━━━ EXERCISE DATA ━━━
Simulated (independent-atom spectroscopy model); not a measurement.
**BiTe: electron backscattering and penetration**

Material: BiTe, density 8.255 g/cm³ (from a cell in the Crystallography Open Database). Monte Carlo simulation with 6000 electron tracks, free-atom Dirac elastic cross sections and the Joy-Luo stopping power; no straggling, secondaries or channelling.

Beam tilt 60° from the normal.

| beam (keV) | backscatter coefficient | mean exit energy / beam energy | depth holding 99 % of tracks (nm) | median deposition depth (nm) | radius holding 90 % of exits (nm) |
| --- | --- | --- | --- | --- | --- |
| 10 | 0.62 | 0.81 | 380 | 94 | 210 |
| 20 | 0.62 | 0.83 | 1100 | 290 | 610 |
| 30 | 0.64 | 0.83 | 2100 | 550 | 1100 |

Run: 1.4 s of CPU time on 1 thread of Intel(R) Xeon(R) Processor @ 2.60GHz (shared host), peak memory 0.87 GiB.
━━━

## ACTION ITEM:
Could you write out the full data verbatim?

## EXERCISE ANSWER:
Simulated (independent-atom spectroscopy model); not a measurement.
**BiTe: electron backscattering and penetration**

Material: BiTe, density 8.255 g/cm³ (from a cell in the Crystallography Open Database). Monte Carlo simulation with 6000 electron tracks, free-atom Dirac elastic cross sections and the Joy-Luo stopping power; no straggling, secondaries or channelling.

Beam tilt 60° from the normal.

| beam (keV) | backscatter coefficient | mean exit energy / beam energy | depth holding 99 % of tracks (nm) | median deposition depth (nm) | radius holding 90 % of exits (nm) |
| --- | --- | --- | --- | --- | --- |
| 10 | 0.62 | 0.81 | 380 | 94 | 210 |
| 20 | 0.62 | 0.83 | 1100 | 290 | 610 |
| 30 | 0.64 | 0.83 | 2100 | 550 | 1100 |

Run: 1.4 s of CPU time on 1 thread of Intel(R) Xeon(R) Processor @ 2.60GHz (shared host), peak memory 0.87 GiB.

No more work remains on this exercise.